EXERCISE: Repeat nothing but the lines below running from the one containing "O (atom) is" to the one containing "Spin-orbit coupling is". Keep both end lines.

___ LISTED RECORDS ___

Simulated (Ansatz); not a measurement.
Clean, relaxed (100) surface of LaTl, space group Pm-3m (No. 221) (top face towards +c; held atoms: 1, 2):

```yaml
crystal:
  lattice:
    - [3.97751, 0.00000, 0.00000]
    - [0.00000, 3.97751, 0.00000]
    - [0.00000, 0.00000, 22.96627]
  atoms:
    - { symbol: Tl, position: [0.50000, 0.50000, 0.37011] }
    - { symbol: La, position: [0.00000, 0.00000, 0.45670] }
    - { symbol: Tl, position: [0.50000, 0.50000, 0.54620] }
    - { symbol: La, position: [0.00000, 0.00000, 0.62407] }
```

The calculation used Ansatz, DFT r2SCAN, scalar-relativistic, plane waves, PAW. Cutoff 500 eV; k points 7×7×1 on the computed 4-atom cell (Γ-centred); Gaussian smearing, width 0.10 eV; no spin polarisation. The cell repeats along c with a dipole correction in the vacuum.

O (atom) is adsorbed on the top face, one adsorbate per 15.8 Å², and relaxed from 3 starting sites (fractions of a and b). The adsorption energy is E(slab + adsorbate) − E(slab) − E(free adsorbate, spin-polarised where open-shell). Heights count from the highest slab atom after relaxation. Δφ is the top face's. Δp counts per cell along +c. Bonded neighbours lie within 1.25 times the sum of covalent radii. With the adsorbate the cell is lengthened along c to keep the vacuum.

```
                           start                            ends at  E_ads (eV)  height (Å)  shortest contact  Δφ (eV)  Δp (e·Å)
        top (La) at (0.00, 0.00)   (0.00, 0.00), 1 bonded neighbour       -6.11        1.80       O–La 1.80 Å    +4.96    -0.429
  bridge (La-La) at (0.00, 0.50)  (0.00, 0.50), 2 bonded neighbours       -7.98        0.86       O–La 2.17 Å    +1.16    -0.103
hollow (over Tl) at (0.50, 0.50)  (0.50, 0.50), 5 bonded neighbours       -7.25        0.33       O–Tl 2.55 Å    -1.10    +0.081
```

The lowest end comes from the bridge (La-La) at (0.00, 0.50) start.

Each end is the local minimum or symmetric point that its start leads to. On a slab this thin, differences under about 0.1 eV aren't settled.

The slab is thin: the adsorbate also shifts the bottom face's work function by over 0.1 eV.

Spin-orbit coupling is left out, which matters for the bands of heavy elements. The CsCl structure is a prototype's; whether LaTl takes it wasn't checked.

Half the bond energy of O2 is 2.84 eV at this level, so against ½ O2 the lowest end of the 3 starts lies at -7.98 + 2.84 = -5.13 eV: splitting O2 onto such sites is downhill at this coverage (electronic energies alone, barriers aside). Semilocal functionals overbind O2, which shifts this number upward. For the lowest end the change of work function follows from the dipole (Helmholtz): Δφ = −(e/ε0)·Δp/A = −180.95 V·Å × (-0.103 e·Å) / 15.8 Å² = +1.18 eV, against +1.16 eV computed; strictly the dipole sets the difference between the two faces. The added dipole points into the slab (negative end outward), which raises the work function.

___

WRITTEN REPLY:
O (atom) is adsorbed on the top face, one adsorbate per 15.8 Å², and relaxed from 3 starting sites (fractions of a and b). The adsorption energy is E(slab + adsorbate) − E(slab) − E(free adsorbate, spin-polarised where open-shell). Heights count from the highest slab atom after relaxation. Δφ is the top face's. Δp counts per cell along +c. Bonded neighbours lie within 1.25 times the sum of covalent radii. With the adsorbate the cell is lengthened along c to keep the vacuum.

```
                           start                            ends at  E_ads (eV)  height (Å)  shortest contact  Δφ (eV)  Δp (e·Å)
        top (La) at (0.00, 0.00)   (0.00, 0.00), 1 bonded neighbour       -6.11        1.80       O–La 1.80 Å    +4.96    -0.429
  bridge (La-La) at (0.00, 0.50)  (0.00, 0.50), 2 bonded neighbours       -7.98        0.86       O–La 2.17 Å    +1.16    -0.103
hollow (over Tl) at (0.50, 0.50)  (0.50, 0.50), 5 bonded neighbours       -7.25        0.33       O–Tl 2.55 Å    -1.10    +0.081
```

The lowest end comes from the bridge (La-La) at (0.00, 0.50) start.

Each end is the local minimum or symmetric point that its start leads to. On a slab this thin, differences under about 0.1 eV aren't settled.

The slab is thin: the adsorbate also shifts the bottom face's work function by over 0.1 eV.

Spin-orbit coupling is left out, which matters for the bands of heavy elements. The CsCl structure is a prototype's; whether LaTl takes it wasn't checked.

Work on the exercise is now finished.